*** Data for analysis
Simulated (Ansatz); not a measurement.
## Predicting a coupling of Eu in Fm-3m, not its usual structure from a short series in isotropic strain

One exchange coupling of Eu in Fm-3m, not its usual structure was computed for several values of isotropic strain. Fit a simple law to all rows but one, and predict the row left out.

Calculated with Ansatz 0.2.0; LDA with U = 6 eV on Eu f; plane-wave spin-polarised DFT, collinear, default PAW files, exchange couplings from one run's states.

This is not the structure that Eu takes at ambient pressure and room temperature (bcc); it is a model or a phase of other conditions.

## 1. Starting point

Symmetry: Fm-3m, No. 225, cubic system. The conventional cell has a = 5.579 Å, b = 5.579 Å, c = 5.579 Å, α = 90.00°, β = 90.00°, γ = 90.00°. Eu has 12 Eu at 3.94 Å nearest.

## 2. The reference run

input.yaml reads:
******

Work task: Output the records above exactly, from their first line through the line that contains "## 1. Starting point", and add nothing.

Reply:
Simulated (Ansatz); not a measurement.
## Predicting a coupling of Eu in Fm-3m, not its usual structure from a short series in isotropic strain

One exchange coupling of Eu in Fm-3m, not its usual structure was computed for several values of isotropic strain. Fit a simple law to all rows but one, and predict the row left out.

Calculated with Ansatz 0.2.0; LDA with U = 6 eV on Eu f; plane-wave spin-polarised DFT, collinear, default PAW files, exchange couplings from one run's states.

This is not the structure that Eu takes at ambient pressure and room temperature (bcc); it is a model or a phase of other conditions.

## 1. Starting point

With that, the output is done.